_Brief_
Retype the whole listing exactly.

_Source information_
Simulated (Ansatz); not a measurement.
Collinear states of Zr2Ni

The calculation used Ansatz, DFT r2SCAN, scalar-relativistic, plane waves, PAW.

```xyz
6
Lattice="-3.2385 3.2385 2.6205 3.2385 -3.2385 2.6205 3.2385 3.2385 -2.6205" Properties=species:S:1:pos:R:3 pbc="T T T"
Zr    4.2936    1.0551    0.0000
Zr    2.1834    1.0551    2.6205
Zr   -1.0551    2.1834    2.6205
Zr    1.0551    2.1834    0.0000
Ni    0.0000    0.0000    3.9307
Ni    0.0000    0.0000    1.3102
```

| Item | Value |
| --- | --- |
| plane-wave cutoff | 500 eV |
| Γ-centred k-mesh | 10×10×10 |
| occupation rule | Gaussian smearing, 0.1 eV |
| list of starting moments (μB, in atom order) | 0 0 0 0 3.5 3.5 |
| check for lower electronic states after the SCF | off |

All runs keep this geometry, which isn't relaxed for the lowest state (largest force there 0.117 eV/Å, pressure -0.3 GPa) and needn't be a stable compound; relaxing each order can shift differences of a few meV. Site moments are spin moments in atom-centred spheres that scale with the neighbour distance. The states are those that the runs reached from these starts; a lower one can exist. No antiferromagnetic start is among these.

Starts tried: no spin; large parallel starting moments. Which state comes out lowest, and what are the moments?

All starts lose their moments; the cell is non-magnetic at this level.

_Task answer_
Simulated (Ansatz); not a measurement.
Collinear states of Zr2Ni

The calculation used Ansatz, DFT r2SCAN, scalar-relativistic, plane waves, PAW.

```xyz
6
Lattice="-3.2385 3.2385 2.6205 3.2385 -3.2385 2.6205 3.2385 3.2385 -2.6205" Properties=species:S:1:pos:R:3 pbc="T T T"
Zr    4.2936    1.0551    0.0000
Zr    2.1834    1.0551    2.6205
Zr   -1.0551    2.1834    2.6205
Zr    1.0551    2.1834    0.0000
Ni    0.0000    0.0000    3.9307
Ni    0.0000    0.0000    1.3102
```

| Item | Value |
| --- | --- |
| plane-wave cutoff | 500 eV |
| Γ-centred k-mesh | 10×10×10 |
| occupation rule | Gaussian smearing, 0.1 eV |
| list of starting moments (μB, in atom order) | 0 0 0 0 3.5 3.5 |
| check for lower electronic states after the SCF | off |

All runs keep this geometry, which isn't relaxed for the lowest state (largest force there 0.117 eV/Å, pressure -0.3 GPa) and needn't be a stable compound; relaxing each order can shift differences of a few meV. Site moments are spin moments in atom-centred spheres that scale with the neighbour distance. The states are those that the runs reached from these starts; a lower one can exist. No antiferromagnetic start is among these.

Starts tried: no spin; large parallel starting moments. Which state comes out lowest, and what are the moments?

All starts lose their moments; the cell is non-magnetic at this level.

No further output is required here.